··········
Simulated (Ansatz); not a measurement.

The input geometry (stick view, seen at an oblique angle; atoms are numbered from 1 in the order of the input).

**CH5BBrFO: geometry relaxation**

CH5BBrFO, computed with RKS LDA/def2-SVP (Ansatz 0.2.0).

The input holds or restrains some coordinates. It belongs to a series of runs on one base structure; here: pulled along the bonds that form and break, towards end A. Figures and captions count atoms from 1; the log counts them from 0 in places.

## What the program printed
··········

EXERCISE:
Copy the entries word for word. Start at the first line and end with the line containing "The input holds".

ANSWER BOX:
Simulated (Ansatz); not a measurement.

The input geometry (stick view, seen at an oblique angle; atoms are numbered from 1 in the order of the input).

**CH5BBrFO: geometry relaxation**

CH5BBrFO, computed with RKS LDA/def2-SVP (Ansatz 0.2.0).

The input holds or restrains some coordinates. It belongs to a series of runs on one base structure; here: pulled along the bonds that form and break, towards end A. Figures and captions count atoms from 1; the log counts them from 0 in places.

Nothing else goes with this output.